### Work request:
Please restate exactly what appears in the records below from the first line to the line where "Aim: predict the" is, that line included.

*** Begin section ***
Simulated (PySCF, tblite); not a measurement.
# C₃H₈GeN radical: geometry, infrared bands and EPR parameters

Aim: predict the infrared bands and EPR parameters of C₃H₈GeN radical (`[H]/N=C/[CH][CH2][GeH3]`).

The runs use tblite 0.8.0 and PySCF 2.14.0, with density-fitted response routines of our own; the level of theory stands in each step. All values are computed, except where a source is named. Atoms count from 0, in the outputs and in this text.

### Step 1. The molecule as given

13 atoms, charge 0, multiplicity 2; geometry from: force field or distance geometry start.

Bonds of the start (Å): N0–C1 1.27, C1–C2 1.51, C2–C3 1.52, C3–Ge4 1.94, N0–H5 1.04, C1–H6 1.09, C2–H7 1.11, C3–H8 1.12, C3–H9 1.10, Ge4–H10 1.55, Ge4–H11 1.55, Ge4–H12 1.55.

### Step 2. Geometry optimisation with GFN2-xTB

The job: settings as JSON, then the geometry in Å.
*** End section ***

### Response box:
Simulated (PySCF, tblite); not a measurement.
# C₃H₈GeN radical: geometry, infrared bands and EPR parameters

Aim: predict the infrared bands and EPR parameters of C₃H₈GeN radical (`[H]/N=C/[CH][CH2][GeH3]`).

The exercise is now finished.